Brief: Write out the whole listing exactly.

--------------------------------------------------
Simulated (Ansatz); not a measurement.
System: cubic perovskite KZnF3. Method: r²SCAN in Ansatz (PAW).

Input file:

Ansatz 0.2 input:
--------------------------------------------------

Your response:
Simulated (Ansatz); not a measurement.
System: cubic perovskite KZnF3. Method: r²SCAN in Ansatz (PAW).

Input file:

Ansatz 0.2 input:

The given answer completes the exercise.